- Given information -
+ + + + + + +

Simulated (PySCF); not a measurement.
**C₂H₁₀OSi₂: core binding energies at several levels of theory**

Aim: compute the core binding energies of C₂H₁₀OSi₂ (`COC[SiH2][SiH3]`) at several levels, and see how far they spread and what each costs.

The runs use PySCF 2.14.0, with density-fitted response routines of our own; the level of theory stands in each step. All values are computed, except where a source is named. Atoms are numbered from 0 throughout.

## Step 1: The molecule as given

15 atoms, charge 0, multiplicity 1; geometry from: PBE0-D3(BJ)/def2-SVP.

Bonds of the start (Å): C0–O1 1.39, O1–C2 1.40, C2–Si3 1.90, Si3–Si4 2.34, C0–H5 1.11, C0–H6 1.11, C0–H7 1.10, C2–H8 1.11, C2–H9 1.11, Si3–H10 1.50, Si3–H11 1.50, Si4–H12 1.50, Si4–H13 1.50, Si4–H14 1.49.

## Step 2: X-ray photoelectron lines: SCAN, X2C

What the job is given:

+ + + + + + +

- Work task -
Please retype the entries above in full, exactly as they stand.

- Task output -
Simulated (PySCF); not a measurement.
**C₂H₁₀OSi₂: core binding energies at several levels of theory**

Aim: compute the core binding energies of C₂H₁₀OSi₂ (`COC[SiH2][SiH3]`) at several levels, and see how far they spread and what each costs.

The runs use PySCF 2.14.0, with density-fitted response routines of our own; the level of theory stands in each step. All values are computed, except where a source is named. Atoms are numbered from 0 throughout.

## Step 1: The molecule as given

15 atoms, charge 0, multiplicity 1; geometry from: PBE0-D3(BJ)/def2-SVP.

Bonds of the start (Å): C0–O1 1.39, O1–C2 1.40, C2–Si3 1.90, Si3–Si4 2.34, C0–H5 1.11, C0–H6 1.11, C0–H7 1.10, C2–H8 1.11, C2–H9 1.11, Si3–H10 1.50, Si3–H11 1.50, Si4–H12 1.50, Si4–H13 1.50, Si4–H14 1.49.

## Step 2: X-ray photoelectron lines: SCAN, X2C

What the job is given:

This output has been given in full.